WORK TASK
Restate word for word the lines of the data below, from the first through the one that has "- Free energy: -21896.0242".

EXTRACTED MATERIAL
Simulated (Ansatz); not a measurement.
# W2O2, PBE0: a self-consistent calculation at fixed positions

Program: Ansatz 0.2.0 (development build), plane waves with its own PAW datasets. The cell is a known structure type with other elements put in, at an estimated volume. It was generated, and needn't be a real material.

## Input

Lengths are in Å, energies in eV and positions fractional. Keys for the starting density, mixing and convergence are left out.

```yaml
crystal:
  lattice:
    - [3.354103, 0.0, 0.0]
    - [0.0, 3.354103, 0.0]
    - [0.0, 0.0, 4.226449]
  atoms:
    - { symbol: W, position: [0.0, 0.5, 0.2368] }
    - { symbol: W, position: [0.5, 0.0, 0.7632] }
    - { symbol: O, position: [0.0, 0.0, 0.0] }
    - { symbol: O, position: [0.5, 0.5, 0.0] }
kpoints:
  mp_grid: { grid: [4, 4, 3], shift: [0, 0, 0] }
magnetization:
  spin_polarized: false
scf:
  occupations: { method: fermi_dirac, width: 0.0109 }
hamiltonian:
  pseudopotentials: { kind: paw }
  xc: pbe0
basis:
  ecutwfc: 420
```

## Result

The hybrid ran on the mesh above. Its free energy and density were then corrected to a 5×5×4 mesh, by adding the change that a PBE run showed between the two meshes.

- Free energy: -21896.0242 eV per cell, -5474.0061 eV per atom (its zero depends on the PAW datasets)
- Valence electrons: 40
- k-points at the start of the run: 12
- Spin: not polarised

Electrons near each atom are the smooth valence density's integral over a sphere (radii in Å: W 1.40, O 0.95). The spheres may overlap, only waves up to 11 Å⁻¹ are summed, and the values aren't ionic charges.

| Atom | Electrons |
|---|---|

YOUR RESPONSE
Simulated (Ansatz); not a measurement.
# W2O2, PBE0: a self-consistent calculation at fixed positions

Program: Ansatz 0.2.0 (development build), plane waves with its own PAW datasets. The cell is a known structure type with other elements put in, at an estimated volume. It was generated, and needn't be a real material.

## Input

Lengths are in Å, energies in eV and positions fractional. Keys for the starting density, mixing and convergence are left out.

```yaml
crystal:
  lattice:
    - [3.354103, 0.0, 0.0]
    - [0.0, 3.354103, 0.0]
    - [0.0, 0.0, 4.226449]
  atoms:
    - { symbol: W, position: [0.0, 0.5, 0.2368] }
    - { symbol: W, position: [0.5, 0.0, 0.7632] }
    - { symbol: O, position: [0.0, 0.0, 0.0] }
    - { symbol: O, position: [0.5, 0.5, 0.0] }
kpoints:
  mp_grid: { grid: [4, 4, 3], shift: [0, 0, 0] }
magnetization:
  spin_polarized: false
scf:
  occupations: { method: fermi_dirac, width: 0.0109 }
hamiltonian:
  pseudopotentials: { kind: paw }
  xc: pbe0
basis:
  ecutwfc: 420
```

## Result

The hybrid ran on the mesh above. Its free energy and density were then corrected to a 5×5×4 mesh, by adding the change that a PBE run showed between the two meshes.

- Free energy: -21896.0242 eV per cell, -5474.0061 eV per atom (its zero depends on the PAW datasets)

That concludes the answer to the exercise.